[Activity]
Output range, inclusive: from the line containing "YbBPd3 (cubic perovskite, Pm-3m), DFT-r²SCAN" to the line containing "The workflow started". Restate those lines from the data below word for word and only those.

[Records provided]
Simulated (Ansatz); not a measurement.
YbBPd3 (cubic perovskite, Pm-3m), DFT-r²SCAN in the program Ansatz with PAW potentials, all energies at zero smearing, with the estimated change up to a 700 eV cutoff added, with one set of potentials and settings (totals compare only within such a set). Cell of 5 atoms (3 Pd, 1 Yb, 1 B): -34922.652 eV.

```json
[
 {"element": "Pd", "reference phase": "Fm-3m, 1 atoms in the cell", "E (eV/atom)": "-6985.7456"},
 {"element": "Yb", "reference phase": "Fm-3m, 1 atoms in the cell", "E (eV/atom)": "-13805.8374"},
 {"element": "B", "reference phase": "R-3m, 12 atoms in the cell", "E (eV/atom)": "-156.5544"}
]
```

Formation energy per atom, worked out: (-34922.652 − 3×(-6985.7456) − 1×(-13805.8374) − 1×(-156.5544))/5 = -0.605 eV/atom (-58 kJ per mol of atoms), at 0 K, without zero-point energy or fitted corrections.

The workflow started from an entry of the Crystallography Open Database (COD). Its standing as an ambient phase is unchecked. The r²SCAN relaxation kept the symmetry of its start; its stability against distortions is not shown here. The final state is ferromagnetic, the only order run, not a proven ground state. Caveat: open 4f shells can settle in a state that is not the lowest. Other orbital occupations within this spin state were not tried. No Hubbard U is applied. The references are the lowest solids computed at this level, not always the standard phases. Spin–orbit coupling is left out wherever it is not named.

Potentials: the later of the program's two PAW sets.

[Reply]
YbBPd3 (cubic perovskite, Pm-3m), DFT-r²SCAN in the program Ansatz with PAW potentials, all energies at zero smearing, with the estimated change up to a 700 eV cutoff added, with one set of potentials and settings (totals compare only within such a set). Cell of 5 atoms (3 Pd, 1 Yb, 1 B): -34922.652 eV.

```json
[
 {"element": "Pd", "reference phase": "Fm-3m, 1 atoms in the cell", "E (eV/atom)": "-6985.7456"},
 {"element": "Yb", "reference phase": "Fm-3m, 1 atoms in the cell", "E (eV/atom)": "-13805.8374"},
 {"element": "B", "reference phase": "R-3m, 12 atoms in the cell", "E (eV/atom)": "-156.5544"}
]
```

Formation energy per atom, worked out: (-34922.652 − 3×(-6985.7456) − 1×(-13805.8374) − 1×(-156.5544))/5 = -0.605 eV/atom (-58 kJ per mol of atoms), at 0 K, without zero-point energy or fitted corrections.

The workflow started from an entry of the Crystallography Open Database (COD). Its standing as an ambient phase is unchecked. The r²SCAN relaxation kept the symmetry of its start; its stability against distortions is not shown here. The final state is ferromagnetic, the only order run, not a proven ground state. Caveat: open 4f shells can settle in a state that is not the lowest. Other orbital occupations within this spin state were not tried. No Hubbard U is applied. The references are the lowest solids computed at this level, not always the standard phases. Spin–orbit coupling is left out wherever it is not named.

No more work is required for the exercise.